■ Source data
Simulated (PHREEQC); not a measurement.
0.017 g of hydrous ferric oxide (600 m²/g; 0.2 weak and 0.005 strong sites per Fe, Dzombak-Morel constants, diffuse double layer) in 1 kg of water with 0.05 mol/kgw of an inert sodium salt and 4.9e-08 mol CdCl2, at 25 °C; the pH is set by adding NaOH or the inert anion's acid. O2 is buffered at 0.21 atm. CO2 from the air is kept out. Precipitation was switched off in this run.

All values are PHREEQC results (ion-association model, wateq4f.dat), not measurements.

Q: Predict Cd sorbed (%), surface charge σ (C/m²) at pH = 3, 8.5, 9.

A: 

■ Work task
Copy out every line of the data above, exactly as given.

■ Your solution
Simulated (PHREEQC); not a measurement.
0.017 g of hydrous ferric oxide (600 m²/g; 0.2 weak and 0.005 strong sites per Fe, Dzombak-Morel constants, diffuse double layer) in 1 kg of water with 0.05 mol/kgw of an inert sodium salt and 4.9e-08 mol CdCl2, at 25 °C; the pH is set by adding NaOH or the inert anion's acid. O2 is buffered at 0.21 atm. CO2 from the air is kept out. Precipitation was switched off in this run.

All values are PHREEQC results (ion-association model, wateq4f.dat), not measurements.

Q: Predict Cd sorbed (%), surface charge σ (C/m²) at pH = 3, 8.5, 9.

A: 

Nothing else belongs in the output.